**WORK ORDER**
Each line from the beginning of the data below through the line containing "- Further INCAR" should be repeated exactly, please.

**RECORD EXCERPTS**
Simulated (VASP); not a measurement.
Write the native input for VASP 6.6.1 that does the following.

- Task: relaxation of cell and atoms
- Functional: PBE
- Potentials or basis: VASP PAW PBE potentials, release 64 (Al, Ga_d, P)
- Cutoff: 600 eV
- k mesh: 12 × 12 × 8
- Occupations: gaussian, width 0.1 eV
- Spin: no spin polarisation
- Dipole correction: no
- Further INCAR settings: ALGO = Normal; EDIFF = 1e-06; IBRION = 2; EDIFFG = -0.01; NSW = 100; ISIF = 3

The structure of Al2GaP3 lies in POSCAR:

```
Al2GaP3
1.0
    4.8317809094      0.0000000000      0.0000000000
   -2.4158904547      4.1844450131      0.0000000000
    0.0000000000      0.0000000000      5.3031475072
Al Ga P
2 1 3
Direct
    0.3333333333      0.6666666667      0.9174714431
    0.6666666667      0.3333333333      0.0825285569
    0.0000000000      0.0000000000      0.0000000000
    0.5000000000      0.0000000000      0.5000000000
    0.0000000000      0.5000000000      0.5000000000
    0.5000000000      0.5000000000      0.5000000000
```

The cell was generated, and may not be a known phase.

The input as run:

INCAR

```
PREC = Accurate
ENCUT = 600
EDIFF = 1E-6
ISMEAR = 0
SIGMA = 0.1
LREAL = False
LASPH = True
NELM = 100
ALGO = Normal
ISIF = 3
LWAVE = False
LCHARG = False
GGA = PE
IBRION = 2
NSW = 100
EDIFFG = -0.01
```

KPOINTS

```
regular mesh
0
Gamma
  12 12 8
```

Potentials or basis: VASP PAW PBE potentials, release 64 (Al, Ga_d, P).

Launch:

**WRITTEN RESPONSE**
Simulated (VASP); not a measurement.
Write the native input for VASP 6.6.1 that does the following.

- Task: relaxation of cell and atoms
- Functional: PBE
- Potentials or basis: VASP PAW PBE potentials, release 64 (Al, Ga_d, P)
- Cutoff: 600 eV
- k mesh: 12 × 12 × 8
- Occupations: gaussian, width 0.1 eV
- Spin: no spin polarisation
- Dipole correction: no
- Further INCAR settings: ALGO = Normal; EDIFF = 1e-06; IBRION = 2; EDIFFG = -0.01; NSW = 100; ISIF = 3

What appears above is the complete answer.